------------------------------------------------------------------------

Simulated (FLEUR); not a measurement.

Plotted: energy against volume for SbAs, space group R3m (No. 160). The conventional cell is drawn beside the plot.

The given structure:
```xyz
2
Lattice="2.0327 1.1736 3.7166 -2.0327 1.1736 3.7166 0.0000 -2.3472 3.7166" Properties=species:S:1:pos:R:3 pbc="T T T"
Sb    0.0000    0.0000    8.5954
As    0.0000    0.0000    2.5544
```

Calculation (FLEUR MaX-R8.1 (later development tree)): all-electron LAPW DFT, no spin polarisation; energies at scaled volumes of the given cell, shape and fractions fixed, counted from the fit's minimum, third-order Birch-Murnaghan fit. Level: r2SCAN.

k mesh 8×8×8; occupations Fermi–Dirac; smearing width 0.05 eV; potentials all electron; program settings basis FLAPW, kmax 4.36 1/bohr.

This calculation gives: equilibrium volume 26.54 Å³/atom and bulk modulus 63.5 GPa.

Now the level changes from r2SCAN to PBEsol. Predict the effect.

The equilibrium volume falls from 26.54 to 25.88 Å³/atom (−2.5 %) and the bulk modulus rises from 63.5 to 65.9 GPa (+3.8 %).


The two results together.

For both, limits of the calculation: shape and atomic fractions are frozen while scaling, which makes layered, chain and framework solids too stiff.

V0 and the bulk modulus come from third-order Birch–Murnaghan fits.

------------------------------------------------------------------------

Using the records above, output exactly the lines from the first through the line that contains "This calculation gives: equilibrium", with both of those included.

# Answer space:
Simulated (FLEUR); not a measurement.

Plotted: energy against volume for SbAs, space group R3m (No. 160). The conventional cell is drawn beside the plot.

The given structure:
```xyz
2
Lattice="2.0327 1.1736 3.7166 -2.0327 1.1736 3.7166 0.0000 -2.3472 3.7166" Properties=species:S:1:pos:R:3 pbc="T T T"
Sb    0.0000    0.0000    8.5954
As    0.0000    0.0000    2.5544
```

Calculation (FLEUR MaX-R8.1 (later development tree)): all-electron LAPW DFT, no spin polarisation; energies at scaled volumes of the given cell, shape and fractions fixed, counted from the fit's minimum, third-order Birch-Murnaghan fit. Level: r2SCAN.

k mesh 8×8×8; occupations Fermi–Dirac; smearing width 0.05 eV; potentials all electron; program settings basis FLAPW, kmax 4.36 1/bohr.

This calculation gives: equilibrium volume 26.54 Å³/atom and bulk modulus 63.5 GPa.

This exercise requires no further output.